Requirement:
For this exercise, set down all the records exactly as given.

--- Extracted entries Enclosed Below ---
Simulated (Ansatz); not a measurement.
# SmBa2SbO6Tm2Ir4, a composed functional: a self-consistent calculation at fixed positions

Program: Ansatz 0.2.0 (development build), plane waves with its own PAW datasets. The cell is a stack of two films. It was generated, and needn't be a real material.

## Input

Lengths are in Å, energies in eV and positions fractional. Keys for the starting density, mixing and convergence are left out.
--- End of Enclosed Extracted entries ---

Exercise response:
Simulated (Ansatz); not a measurement.
# SmBa2SbO6Tm2Ir4, a composed functional: a self-consistent calculation at fixed positions

Program: Ansatz 0.2.0 (development build), plane waves with its own PAW datasets. The cell is a stack of two films. It was generated, and needn't be a real material.

## Input

Lengths are in Å, energies in eV and positions fractional. Keys for the starting density, mixing and convergence are left out.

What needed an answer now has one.